All records that follow are to be restated exactly.

──────── Available data
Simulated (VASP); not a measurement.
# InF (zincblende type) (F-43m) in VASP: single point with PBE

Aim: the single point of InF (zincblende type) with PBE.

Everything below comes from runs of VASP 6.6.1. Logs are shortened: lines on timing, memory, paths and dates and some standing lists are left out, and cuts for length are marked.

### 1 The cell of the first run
────────────────

● Answer box
Simulated (VASP); not a measurement.
# InF (zincblende type) (F-43m) in VASP: single point with PBE

Aim: the single point of InF (zincblende type) with PBE.

Everything below comes from runs of VASP 6.6.1. Logs are shortened: lines on timing, memory, paths and dates and some standing lists are left out, and cuts for length are marked.

### 1 The cell of the first run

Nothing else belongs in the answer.